*** Opening RECORD SET ***
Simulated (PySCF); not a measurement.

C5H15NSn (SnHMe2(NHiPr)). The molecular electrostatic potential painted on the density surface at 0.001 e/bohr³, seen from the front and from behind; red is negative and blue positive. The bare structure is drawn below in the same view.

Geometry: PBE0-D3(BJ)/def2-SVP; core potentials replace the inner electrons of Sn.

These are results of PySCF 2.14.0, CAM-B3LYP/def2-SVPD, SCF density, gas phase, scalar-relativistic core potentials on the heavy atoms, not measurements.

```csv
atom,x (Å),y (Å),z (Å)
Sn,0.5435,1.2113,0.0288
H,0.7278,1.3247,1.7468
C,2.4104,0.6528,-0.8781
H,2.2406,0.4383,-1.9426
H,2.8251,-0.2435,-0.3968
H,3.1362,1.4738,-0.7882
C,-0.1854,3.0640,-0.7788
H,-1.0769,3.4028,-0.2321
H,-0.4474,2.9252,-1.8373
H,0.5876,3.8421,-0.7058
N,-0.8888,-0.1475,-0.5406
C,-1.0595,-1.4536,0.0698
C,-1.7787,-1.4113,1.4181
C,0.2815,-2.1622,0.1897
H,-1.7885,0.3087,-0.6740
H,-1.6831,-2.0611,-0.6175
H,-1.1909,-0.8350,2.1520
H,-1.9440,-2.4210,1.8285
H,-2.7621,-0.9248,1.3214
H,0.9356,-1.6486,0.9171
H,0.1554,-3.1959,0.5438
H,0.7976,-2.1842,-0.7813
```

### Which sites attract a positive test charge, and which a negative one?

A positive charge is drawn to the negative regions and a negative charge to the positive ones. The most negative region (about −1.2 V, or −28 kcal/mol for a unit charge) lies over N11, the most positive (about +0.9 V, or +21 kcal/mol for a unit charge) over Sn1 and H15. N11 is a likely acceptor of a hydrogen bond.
*** Closing RECORD SET ***

-- ACTIVITY --
Your answer must be the lines from the first line of the entries above through the line that contains "### Which sites", written out exactly.

-- RESPONSE --
Simulated (PySCF); not a measurement.

C5H15NSn (SnHMe2(NHiPr)). The molecular electrostatic potential painted on the density surface at 0.001 e/bohr³, seen from the front and from behind; red is negative and blue positive. The bare structure is drawn below in the same view.

Geometry: PBE0-D3(BJ)/def2-SVP; core potentials replace the inner electrons of Sn.

These are results of PySCF 2.14.0, CAM-B3LYP/def2-SVPD, SCF density, gas phase, scalar-relativistic core potentials on the heavy atoms, not measurements.

```csv
atom,x (Å),y (Å),z (Å)
Sn,0.5435,1.2113,0.0288
H,0.7278,1.3247,1.7468
C,2.4104,0.6528,-0.8781
H,2.2406,0.4383,-1.9426
H,2.8251,-0.2435,-0.3968
H,3.1362,1.4738,-0.7882
C,-0.1854,3.0640,-0.7788
H,-1.0769,3.4028,-0.2321
H,-0.4474,2.9252,-1.8373
H,0.5876,3.8421,-0.7058
N,-0.8888,-0.1475,-0.5406
C,-1.0595,-1.4536,0.0698
C,-1.7787,-1.4113,1.4181
C,0.2815,-2.1622,0.1897
H,-1.7885,0.3087,-0.6740
H,-1.6831,-2.0611,-0.6175
H,-1.1909,-0.8350,2.1520
H,-1.9440,-2.4210,1.8285
H,-2.7621,-0.9248,1.3214
H,0.9356,-1.6486,0.9171
H,0.1554,-3.1959,0.5438
H,0.7976,-2.1842,-0.7813
```

### Which sites attract a positive test charge, and which a negative one?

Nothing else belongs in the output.